[[ Extracted data open ]]
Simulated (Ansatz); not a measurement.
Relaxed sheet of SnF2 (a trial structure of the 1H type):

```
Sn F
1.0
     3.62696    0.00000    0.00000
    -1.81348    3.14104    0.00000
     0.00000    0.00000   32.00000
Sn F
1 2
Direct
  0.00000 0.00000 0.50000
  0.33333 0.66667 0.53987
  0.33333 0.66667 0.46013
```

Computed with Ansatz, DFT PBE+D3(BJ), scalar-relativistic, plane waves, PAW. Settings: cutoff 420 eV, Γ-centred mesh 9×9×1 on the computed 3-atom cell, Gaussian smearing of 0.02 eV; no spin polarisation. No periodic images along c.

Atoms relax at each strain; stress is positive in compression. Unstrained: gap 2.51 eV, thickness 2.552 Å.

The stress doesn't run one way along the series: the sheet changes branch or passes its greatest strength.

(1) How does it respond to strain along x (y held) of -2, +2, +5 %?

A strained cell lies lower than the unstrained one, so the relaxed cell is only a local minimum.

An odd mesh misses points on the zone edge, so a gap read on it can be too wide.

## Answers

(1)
[[ Extracted data closed ]]

Brief
The expected answer is an exact copy of the lines above, beginning at the line with "Relaxed sheet of" and ending at the line with "Atoms relax at", with both ends in.

Written response
Relaxed sheet of SnF2 (a trial structure of the 1H type):

```
Sn F
1.0
     3.62696    0.00000    0.00000
    -1.81348    3.14104    0.00000
     0.00000    0.00000   32.00000
Sn F
1 2
Direct
  0.00000 0.00000 0.50000
  0.33333 0.66667 0.53987
  0.33333 0.66667 0.46013
```

Computed with Ansatz, DFT PBE+D3(BJ), scalar-relativistic, plane waves, PAW. Settings: cutoff 420 eV, Γ-centred mesh 9×9×1 on the computed 3-atom cell, Gaussian smearing of 0.02 eV; no spin polarisation. No periodic images along c.

Atoms relax at each strain; stress is positive in compression. Unstrained: gap 2.51 eV, thickness 2.552 Å.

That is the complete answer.